## [INFORMATION PROVIDED]
================

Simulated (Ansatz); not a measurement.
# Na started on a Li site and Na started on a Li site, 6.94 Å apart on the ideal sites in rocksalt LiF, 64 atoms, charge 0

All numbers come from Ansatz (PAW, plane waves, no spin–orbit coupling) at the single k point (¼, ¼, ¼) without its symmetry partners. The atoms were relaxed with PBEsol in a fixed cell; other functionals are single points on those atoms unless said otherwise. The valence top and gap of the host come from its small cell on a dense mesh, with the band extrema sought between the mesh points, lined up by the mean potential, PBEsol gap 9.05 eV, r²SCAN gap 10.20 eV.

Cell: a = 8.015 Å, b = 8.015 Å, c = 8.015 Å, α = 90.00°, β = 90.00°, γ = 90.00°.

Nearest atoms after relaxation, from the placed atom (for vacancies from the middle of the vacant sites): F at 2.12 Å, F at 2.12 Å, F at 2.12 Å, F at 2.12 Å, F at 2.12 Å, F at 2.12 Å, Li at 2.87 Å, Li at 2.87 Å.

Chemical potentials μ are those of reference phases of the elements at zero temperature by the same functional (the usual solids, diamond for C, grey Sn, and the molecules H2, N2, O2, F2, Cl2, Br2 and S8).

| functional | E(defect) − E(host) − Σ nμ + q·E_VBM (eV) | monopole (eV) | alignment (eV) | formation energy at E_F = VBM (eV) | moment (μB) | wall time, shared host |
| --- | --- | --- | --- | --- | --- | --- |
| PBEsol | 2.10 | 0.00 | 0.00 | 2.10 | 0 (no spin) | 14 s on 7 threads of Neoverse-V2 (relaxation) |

================

## [REQUIREMENT]
All of the records above should be transcribed exactly.

## [RESPONSE AREA]
Simulated (Ansatz); not a measurement.
# Na started on a Li site and Na started on a Li site, 6.94 Å apart on the ideal sites in rocksalt LiF, 64 atoms, charge 0

All numbers come from Ansatz (PAW, plane waves, no spin–orbit coupling) at the single k point (¼, ¼, ¼) without its symmetry partners. The atoms were relaxed with PBEsol in a fixed cell; other functionals are single points on those atoms unless said otherwise. The valence top and gap of the host come from its small cell on a dense mesh, with the band extrema sought between the mesh points, lined up by the mean potential, PBEsol gap 9.05 eV, r²SCAN gap 10.20 eV.

Cell: a = 8.015 Å, b = 8.015 Å, c = 8.015 Å, α = 90.00°, β = 90.00°, γ = 90.00°.

Nearest atoms after relaxation, from the placed atom (for vacancies from the middle of the vacant sites): F at 2.12 Å, F at 2.12 Å, F at 2.12 Å, F at 2.12 Å, F at 2.12 Å, F at 2.12 Å, Li at 2.87 Å, Li at 2.87 Å.

Chemical potentials μ are those of reference phases of the elements at zero temperature by the same functional (the usual solids, diamond for C, grey Sn, and the molecules H2, N2, O2, F2, Cl2, Br2 and S8).

| functional | E(defect) − E(host) − Σ nμ + q·E_VBM (eV) | monopole (eV) | alignment (eV) | formation energy at E_F = VBM (eV) | moment (μB) | wall time, shared host |
| --- | --- | --- | --- | --- | --- | --- |
| PBEsol | 2.10 | 0.00 | 0.00 | 2.10 | 0 (no spin) | 14 s on 7 threads of Neoverse-V2 (relaxation) |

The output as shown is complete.